» Dataset excerpts:
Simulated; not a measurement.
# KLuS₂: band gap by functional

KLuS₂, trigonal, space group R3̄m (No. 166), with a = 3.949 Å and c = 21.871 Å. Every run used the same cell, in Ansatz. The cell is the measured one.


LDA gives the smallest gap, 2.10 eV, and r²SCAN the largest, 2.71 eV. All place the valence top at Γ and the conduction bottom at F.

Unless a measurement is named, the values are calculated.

» Work task: For each record above, give it again without a single change.

» Result:
Simulated; not a measurement.
# KLuS₂: band gap by functional

KLuS₂, trigonal, space group R3̄m (No. 166), with a = 3.949 Å and c = 21.871 Å. Every run used the same cell, in Ansatz. The cell is the measured one.


LDA gives the smallest gap, 2.10 eV, and r²SCAN the largest, 2.71 eV. All place the valence top at Γ and the conduction bottom at F.

Unless a measurement is named, the values are calculated.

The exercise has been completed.